* **Work item**:
Nothing may be dropped. Retype the whole listing exactly.

* **Provided data**:
----------------

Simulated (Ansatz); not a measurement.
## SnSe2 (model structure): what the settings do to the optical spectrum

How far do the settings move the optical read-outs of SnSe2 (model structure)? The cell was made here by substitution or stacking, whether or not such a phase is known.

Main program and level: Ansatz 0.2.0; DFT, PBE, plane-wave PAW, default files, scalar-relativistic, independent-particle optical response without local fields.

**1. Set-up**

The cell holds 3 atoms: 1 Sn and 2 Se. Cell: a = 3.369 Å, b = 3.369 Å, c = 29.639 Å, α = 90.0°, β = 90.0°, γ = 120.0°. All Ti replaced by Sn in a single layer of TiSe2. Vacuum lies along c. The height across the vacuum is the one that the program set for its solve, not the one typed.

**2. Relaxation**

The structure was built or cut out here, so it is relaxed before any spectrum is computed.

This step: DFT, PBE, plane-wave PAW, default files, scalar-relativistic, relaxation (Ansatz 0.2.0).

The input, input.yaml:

----------------

* **Your response**:
Simulated (Ansatz); not a measurement.
## SnSe2 (model structure): what the settings do to the optical spectrum

How far do the settings move the optical read-outs of SnSe2 (model structure)? The cell was made here by substitution or stacking, whether or not such a phase is known.

Main program and level: Ansatz 0.2.0; DFT, PBE, plane-wave PAW, default files, scalar-relativistic, independent-particle optical response without local fields.

**1. Set-up**

The cell holds 3 atoms: 1 Sn and 2 Se. Cell: a = 3.369 Å, b = 3.369 Å, c = 29.639 Å, α = 90.0°, β = 90.0°, γ = 120.0°. All Ti replaced by Sn in a single layer of TiSe2. Vacuum lies along c. The height across the vacuum is the one that the program set for its solve, not the one typed.

**2. Relaxation**

The structure was built or cut out here, so it is relaxed before any spectrum is computed.

This step: DFT, PBE, plane-wave PAW, default files, scalar-relativistic, relaxation (Ansatz 0.2.0).

The input, input.yaml:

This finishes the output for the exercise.